-- Supplied information follows --
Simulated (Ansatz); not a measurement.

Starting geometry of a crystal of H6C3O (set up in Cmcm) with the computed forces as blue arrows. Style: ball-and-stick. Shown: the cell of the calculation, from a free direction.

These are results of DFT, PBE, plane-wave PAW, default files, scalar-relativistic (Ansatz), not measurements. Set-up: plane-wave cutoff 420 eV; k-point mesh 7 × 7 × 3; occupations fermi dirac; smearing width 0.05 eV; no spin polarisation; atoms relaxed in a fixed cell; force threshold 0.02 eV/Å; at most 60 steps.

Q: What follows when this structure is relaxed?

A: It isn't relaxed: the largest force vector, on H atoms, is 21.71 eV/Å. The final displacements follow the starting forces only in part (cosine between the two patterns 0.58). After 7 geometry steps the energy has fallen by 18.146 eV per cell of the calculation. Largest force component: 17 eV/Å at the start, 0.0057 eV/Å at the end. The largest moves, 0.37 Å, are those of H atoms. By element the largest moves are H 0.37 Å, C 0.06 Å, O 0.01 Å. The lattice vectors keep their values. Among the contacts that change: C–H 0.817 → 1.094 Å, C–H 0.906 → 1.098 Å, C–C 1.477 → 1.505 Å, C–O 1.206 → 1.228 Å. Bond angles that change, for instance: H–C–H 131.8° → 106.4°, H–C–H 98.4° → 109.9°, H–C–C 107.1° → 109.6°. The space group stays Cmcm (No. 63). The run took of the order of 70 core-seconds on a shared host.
-- Supplied information concluded --

■ Required action ■
In your answer, include only the lines above starting at the line that holds "These are results" and ending at the line that holds "Q: What follows", copied exactly.

■ Your solution ■
These are results of DFT, PBE, plane-wave PAW, default files, scalar-relativistic (Ansatz), not measurements. Set-up: plane-wave cutoff 420 eV; k-point mesh 7 × 7 × 3; occupations fermi dirac; smearing width 0.05 eV; no spin polarisation; atoms relaxed in a fixed cell; force threshold 0.02 eV/Å; at most 60 steps.

Q: What follows when this structure is relaxed?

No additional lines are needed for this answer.